Work item: The listing is to be printed in full, exactly as given.

Recorded information:
=== Section Start ===
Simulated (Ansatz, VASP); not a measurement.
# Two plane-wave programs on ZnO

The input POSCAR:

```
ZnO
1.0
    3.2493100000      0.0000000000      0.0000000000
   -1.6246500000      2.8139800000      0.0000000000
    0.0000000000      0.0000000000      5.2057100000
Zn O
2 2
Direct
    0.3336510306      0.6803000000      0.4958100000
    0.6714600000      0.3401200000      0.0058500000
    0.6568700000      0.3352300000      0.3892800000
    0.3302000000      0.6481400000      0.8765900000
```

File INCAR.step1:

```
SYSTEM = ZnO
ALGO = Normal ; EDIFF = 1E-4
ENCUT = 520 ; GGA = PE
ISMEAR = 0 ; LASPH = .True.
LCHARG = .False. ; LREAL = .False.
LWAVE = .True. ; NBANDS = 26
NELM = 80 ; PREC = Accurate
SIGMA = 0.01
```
=== Section End ===

Exercise answer:
Simulated (Ansatz, VASP); not a measurement.
# Two plane-wave programs on ZnO

The input POSCAR:

```
ZnO
1.0
    3.2493100000      0.0000000000      0.0000000000
   -1.6246500000      2.8139800000      0.0000000000
    0.0000000000      0.0000000000      5.2057100000
Zn O
2 2
Direct
    0.3336510306      0.6803000000      0.4958100000
    0.6714600000      0.3401200000      0.0058500000
    0.6568700000      0.3352300000      0.3892800000
    0.3302000000      0.6481400000      0.8765900000
```

File INCAR.step1:

```
SYSTEM = ZnO
ALGO = Normal ; EDIFF = 1E-4
ENCUT = 520 ; GGA = PE
ISMEAR = 0 ; LASPH = .True.
LCHARG = .False. ; LREAL = .False.
LWAVE = .True. ; NBANDS = 26
NELM = 80 ; PREC = Accurate
SIGMA = 0.01
```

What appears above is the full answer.